#####
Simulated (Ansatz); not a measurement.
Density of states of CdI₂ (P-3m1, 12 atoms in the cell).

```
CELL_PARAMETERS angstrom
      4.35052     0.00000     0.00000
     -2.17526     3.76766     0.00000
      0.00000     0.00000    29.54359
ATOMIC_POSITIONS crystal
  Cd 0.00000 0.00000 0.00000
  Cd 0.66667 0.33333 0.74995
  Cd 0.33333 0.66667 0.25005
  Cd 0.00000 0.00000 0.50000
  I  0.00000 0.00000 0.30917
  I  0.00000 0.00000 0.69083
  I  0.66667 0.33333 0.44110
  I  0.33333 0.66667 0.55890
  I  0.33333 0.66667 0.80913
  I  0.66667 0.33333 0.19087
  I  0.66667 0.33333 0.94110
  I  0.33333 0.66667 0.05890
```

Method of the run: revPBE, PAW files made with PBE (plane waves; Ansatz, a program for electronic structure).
#####

**Action item:**
Repeat each record word for word. Do not leave any out.

**Task output:**
Simulated (Ansatz); not a measurement.
Density of states of CdI₂ (P-3m1, 12 atoms in the cell).

```
CELL_PARAMETERS angstrom
      4.35052     0.00000     0.00000
     -2.17526     3.76766     0.00000
      0.00000     0.00000    29.54359
ATOMIC_POSITIONS crystal
  Cd 0.00000 0.00000 0.00000
  Cd 0.66667 0.33333 0.74995
  Cd 0.33333 0.66667 0.25005
  Cd 0.00000 0.00000 0.50000
  I  0.00000 0.00000 0.30917
  I  0.00000 0.00000 0.69083
  I  0.66667 0.33333 0.44110
  I  0.33333 0.66667 0.55890
  I  0.33333 0.66667 0.80913
  I  0.66667 0.33333 0.19087
  I  0.66667 0.33333 0.94110
  I  0.33333 0.66667 0.05890
```

Method of the run: revPBE, PAW files made with PBE (plane waves; Ansatz, a program for electronic structure).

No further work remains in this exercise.